### [Provided information]
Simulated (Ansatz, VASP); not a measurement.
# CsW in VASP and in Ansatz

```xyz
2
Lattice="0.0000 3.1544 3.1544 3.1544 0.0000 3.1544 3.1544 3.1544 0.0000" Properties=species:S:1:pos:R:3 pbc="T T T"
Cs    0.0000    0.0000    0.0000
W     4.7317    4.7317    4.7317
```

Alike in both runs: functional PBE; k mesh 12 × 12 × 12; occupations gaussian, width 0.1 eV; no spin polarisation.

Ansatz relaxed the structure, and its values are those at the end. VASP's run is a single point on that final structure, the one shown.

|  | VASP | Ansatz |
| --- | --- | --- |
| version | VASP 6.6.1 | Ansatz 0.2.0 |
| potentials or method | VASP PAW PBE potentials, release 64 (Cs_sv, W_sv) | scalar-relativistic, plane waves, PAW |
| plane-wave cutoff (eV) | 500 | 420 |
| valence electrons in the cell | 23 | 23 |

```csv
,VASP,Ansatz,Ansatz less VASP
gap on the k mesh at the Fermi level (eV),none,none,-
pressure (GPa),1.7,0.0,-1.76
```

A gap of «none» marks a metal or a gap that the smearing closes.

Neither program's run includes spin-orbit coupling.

### [Activity]
Set down every line of the listing again, exactly.

### [Written solution]
Simulated (Ansatz, VASP); not a measurement.
# CsW in VASP and in Ansatz

```xyz
2
Lattice="0.0000 3.1544 3.1544 3.1544 0.0000 3.1544 3.1544 3.1544 0.0000" Properties=species:S:1:pos:R:3 pbc="T T T"
Cs    0.0000    0.0000    0.0000
W     4.7317    4.7317    4.7317
```

Alike in both runs: functional PBE; k mesh 12 × 12 × 12; occupations gaussian, width 0.1 eV; no spin polarisation.

Ansatz relaxed the structure, and its values are those at the end. VASP's run is a single point on that final structure, the one shown.

|  | VASP | Ansatz |
| --- | --- | --- |
| version | VASP 6.6.1 | Ansatz 0.2.0 |
| potentials or method | VASP PAW PBE potentials, release 64 (Cs_sv, W_sv) | scalar-relativistic, plane waves, PAW |
| plane-wave cutoff (eV) | 500 | 420 |
| valence electrons in the cell | 23 | 23 |

```csv
,VASP,Ansatz,Ansatz less VASP
gap on the k mesh at the Fermi level (eV),none,none,-
pressure (GPa),1.7,0.0,-1.76
```

A gap of «none» marks a metal or a gap that the smearing closes.

Neither program's run includes spin-orbit coupling.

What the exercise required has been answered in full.